■ Activity ■
Whatever appears in the records should be given again exactly, down to the last mark.

======== Extracted records

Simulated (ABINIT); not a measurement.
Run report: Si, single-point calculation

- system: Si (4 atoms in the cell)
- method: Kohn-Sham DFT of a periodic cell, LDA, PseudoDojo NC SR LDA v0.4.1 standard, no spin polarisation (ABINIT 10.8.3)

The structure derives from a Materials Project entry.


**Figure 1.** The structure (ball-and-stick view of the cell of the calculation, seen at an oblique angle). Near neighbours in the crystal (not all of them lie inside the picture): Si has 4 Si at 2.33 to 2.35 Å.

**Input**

================

■ Expected answer ■
Simulated (ABINIT); not a measurement.
Run report: Si, single-point calculation

- system: Si (4 atoms in the cell)
- method: Kohn-Sham DFT of a periodic cell, LDA, PseudoDojo NC SR LDA v0.4.1 standard, no spin polarisation (ABINIT 10.8.3)

The structure derives from a Materials Project entry.


**Figure 1.** The structure (ball-and-stick view of the cell of the calculation, seen at an oblique angle). Near neighbours in the crystal (not all of them lie inside the picture): Si has 4 Si at 2.33 to 2.35 Å.

**Input**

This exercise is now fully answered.